---------------
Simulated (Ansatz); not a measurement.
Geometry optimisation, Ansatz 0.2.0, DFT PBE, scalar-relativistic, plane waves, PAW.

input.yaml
---------------

Assignment – All lines from the beginning of the entries through the line marked "Geometry optimisation, Ansatz" are to be output exactly; nothing else belongs in the answer.

Task response –
Simulated (Ansatz); not a measurement.
Geometry optimisation, Ansatz 0.2.0, DFT PBE, scalar-relativistic, plane waves, PAW.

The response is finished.